Task item: Restate word for word the lines that begin the listing and end with the line holding "Where does CdAs".

Records shown:
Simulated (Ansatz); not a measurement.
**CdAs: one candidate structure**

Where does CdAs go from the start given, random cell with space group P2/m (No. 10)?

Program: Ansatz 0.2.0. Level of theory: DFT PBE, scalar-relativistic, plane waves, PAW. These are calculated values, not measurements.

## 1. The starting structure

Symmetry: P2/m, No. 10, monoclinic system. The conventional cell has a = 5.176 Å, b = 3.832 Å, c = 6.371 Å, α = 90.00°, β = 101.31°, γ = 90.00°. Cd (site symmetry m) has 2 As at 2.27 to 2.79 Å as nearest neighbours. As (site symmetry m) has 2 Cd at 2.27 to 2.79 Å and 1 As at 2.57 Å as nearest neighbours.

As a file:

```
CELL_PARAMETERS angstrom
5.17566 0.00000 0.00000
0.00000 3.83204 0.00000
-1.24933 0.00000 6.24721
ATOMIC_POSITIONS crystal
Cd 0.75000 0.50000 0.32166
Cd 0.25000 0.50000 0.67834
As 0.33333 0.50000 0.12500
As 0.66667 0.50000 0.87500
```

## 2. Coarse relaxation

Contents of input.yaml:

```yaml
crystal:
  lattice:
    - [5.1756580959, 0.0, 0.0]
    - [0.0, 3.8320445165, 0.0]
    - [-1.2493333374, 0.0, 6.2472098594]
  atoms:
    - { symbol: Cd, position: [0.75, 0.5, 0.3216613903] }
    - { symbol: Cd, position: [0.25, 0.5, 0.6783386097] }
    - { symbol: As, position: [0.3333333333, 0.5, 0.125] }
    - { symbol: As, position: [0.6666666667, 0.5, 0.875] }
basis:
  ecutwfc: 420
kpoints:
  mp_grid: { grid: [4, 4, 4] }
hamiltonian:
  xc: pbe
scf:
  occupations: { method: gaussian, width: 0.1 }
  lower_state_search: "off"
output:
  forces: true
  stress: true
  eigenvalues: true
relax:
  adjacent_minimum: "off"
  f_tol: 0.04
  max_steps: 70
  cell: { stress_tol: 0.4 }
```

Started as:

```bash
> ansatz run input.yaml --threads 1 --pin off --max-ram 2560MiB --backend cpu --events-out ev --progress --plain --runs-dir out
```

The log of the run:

Response box:
Simulated (Ansatz); not a measurement.
**CdAs: one candidate structure**

Where does CdAs go from the start given, random cell with space group P2/m (No. 10)?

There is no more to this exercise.